--------------------------------------------------

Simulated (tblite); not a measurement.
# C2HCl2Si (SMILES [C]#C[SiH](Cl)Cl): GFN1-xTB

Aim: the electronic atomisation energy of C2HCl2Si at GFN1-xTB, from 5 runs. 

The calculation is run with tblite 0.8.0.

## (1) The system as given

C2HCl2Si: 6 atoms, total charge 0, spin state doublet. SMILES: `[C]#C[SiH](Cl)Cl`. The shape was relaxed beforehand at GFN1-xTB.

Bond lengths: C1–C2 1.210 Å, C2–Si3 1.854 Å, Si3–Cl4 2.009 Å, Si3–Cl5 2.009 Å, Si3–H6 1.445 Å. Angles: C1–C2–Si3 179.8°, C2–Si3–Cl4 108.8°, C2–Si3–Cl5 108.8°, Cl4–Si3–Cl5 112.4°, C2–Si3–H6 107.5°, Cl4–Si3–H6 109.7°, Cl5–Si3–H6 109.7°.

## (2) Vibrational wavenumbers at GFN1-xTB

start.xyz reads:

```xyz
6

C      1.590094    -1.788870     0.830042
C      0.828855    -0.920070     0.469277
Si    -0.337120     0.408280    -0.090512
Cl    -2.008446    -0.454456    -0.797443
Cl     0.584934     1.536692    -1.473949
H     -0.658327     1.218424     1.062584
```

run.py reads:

--------------------------------------------------

Every line of the data above should be retyped precisely.

### WORKED SOLUTION
Simulated (tblite); not a measurement.
# C2HCl2Si (SMILES [C]#C[SiH](Cl)Cl): GFN1-xTB

Aim: the electronic atomisation energy of C2HCl2Si at GFN1-xTB, from 5 runs. 

The calculation is run with tblite 0.8.0.

## (1) The system as given

C2HCl2Si: 6 atoms, total charge 0, spin state doublet. SMILES: `[C]#C[SiH](Cl)Cl`. The shape was relaxed beforehand at GFN1-xTB.

Bond lengths: C1–C2 1.210 Å, C2–Si3 1.854 Å, Si3–Cl4 2.009 Å, Si3–Cl5 2.009 Å, Si3–H6 1.445 Å. Angles: C1–C2–Si3 179.8°, C2–Si3–Cl4 108.8°, C2–Si3–Cl5 108.8°, Cl4–Si3–Cl5 112.4°, C2–Si3–H6 107.5°, Cl4–Si3–H6 109.7°, Cl5–Si3–H6 109.7°.

## (2) Vibrational wavenumbers at GFN1-xTB

start.xyz reads:

```xyz
6

C      1.590094    -1.788870     0.830042
C      0.828855    -0.920070     0.469277
Si    -0.337120     0.408280    -0.090512
Cl    -2.008446    -0.454456    -0.797443
Cl     0.584934     1.536692    -1.473949
H     -0.658327     1.218424     1.062584
```

run.py reads:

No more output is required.